→ **DATA FOR REVIEW**
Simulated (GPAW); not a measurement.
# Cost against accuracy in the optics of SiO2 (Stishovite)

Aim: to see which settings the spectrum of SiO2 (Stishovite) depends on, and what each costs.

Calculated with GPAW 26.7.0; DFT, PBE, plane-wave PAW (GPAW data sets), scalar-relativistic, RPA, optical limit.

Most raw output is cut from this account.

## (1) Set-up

→ **ASSIGNMENT**
When you answer, return the records above exactly as they stand.

→ **TASK ANSWER**
Simulated (GPAW); not a measurement.
# Cost against accuracy in the optics of SiO2 (Stishovite)

Aim: to see which settings the spectrum of SiO2 (Stishovite) depends on, and what each costs.

Calculated with GPAW 26.7.0; DFT, PBE, plane-wave PAW (GPAW data sets), scalar-relativistic, RPA, optical limit.

Most raw output is cut from this account.

## (1) Set-up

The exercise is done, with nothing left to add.